ACTIVITY:
In the listing below, print exactly the lines from the first through the one that contains "Gas-phase reaction: 3".

*** ENTRIES PROVIDED ***
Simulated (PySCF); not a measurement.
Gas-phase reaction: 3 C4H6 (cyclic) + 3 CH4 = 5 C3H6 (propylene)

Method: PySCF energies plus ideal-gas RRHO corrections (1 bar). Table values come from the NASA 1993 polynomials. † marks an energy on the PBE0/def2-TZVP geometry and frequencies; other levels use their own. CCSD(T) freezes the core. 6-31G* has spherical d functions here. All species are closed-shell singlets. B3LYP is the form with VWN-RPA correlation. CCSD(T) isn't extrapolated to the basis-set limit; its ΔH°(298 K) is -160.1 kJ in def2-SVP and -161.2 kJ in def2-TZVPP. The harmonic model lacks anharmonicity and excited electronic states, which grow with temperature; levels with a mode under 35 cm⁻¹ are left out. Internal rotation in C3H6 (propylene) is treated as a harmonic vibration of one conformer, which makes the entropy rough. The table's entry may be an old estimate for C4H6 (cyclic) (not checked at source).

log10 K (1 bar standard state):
*** End of ENTRIES PROVIDED ***

TASK OUTPUT:
Simulated (PySCF); not a measurement.
Gas-phase reaction: 3 C4H6 (cyclic) + 3 CH4 = 5 C3H6 (propylene)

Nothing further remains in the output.